EXERCISE:
The answer must consist of every record below, reproduced exactly.

[PROVIDED MATERIAL]
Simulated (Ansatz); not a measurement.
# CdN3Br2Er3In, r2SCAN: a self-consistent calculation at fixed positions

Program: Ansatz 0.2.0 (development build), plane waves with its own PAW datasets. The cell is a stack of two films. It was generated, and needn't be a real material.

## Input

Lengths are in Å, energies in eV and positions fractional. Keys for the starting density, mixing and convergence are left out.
[/PROVIDED MATERIAL]

REPLY:
Simulated (Ansatz); not a measurement.
# CdN3Br2Er3In, r2SCAN: a self-consistent calculation at fixed positions

Program: Ansatz 0.2.0 (development build), plane waves with its own PAW datasets. The cell is a stack of two films. It was generated, and needn't be a real material.

## Input

Lengths are in Å, energies in eV and positions fractional. Keys for the starting density, mixing and convergence are left out.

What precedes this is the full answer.